● Dataset records
::::
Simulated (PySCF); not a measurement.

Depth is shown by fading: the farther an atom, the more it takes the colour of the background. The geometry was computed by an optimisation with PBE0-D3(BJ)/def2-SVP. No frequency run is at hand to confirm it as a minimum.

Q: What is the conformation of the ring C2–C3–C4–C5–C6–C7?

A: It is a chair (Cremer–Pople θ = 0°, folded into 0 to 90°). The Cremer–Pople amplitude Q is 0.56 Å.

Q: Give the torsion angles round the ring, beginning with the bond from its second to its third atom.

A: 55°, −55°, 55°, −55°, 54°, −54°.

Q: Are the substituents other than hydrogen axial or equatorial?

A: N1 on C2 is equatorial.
::::

● Brief
Return the span of lines in the data above that opens at the line with "A: 55°, −55°, 55°, −55°, 54°, −54°." and closes at the line with "Q: Are the substituents", exactly, ends included, nothing else.

● Task result
A: 55°, −55°, 55°, −55°, 54°, −54°.

Q: Are the substituents other than hydrogen axial or equatorial?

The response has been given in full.